* Material shown
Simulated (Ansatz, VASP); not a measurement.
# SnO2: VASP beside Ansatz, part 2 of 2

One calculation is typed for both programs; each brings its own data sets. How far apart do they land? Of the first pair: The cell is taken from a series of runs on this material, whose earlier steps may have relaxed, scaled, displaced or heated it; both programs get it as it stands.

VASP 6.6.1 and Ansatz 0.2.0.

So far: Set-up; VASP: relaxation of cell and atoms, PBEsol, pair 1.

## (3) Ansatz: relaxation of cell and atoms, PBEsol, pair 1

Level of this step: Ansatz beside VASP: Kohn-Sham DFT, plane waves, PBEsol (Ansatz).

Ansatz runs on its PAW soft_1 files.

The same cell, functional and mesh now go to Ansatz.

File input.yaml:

* Work request
Would you repeat the records above without any changes?

* Answer area
Simulated (Ansatz, VASP); not a measurement.
# SnO2: VASP beside Ansatz, part 2 of 2

One calculation is typed for both programs; each brings its own data sets. How far apart do they land? Of the first pair: The cell is taken from a series of runs on this material, whose earlier steps may have relaxed, scaled, displaced or heated it; both programs get it as it stands.

VASP 6.6.1 and Ansatz 0.2.0.

So far: Set-up; VASP: relaxation of cell and atoms, PBEsol, pair 1.

## (3) Ansatz: relaxation of cell and atoms, PBEsol, pair 1

Level of this step: Ansatz beside VASP: Kohn-Sham DFT, plane waves, PBEsol (Ansatz).

Ansatz runs on its PAW soft_1 files.

The same cell, functional and mesh now go to Ansatz.

File input.yaml:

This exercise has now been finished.